Assignment. What follows is a listing; restate every line of it word for word.

Stored data.
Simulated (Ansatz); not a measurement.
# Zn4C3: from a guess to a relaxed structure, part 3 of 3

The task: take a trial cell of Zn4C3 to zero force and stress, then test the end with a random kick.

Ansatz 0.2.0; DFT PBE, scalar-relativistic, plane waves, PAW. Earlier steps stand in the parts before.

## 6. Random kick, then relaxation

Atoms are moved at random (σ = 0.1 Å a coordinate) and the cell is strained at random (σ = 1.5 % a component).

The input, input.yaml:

Exercise solution.
Simulated (Ansatz); not a measurement.
# Zn4C3: from a guess to a relaxed structure, part 3 of 3

The task: take a trial cell of Zn4C3 to zero force and stress, then test the end with a random kick.

Ansatz 0.2.0; DFT PBE, scalar-relativistic, plane waves, PAW. Earlier steps stand in the parts before.

## 6. Random kick, then relaxation

Atoms are moved at random (σ = 0.1 Å a coordinate) and the cell is strained at random (σ = 1.5 % a component).

The input, input.yaml:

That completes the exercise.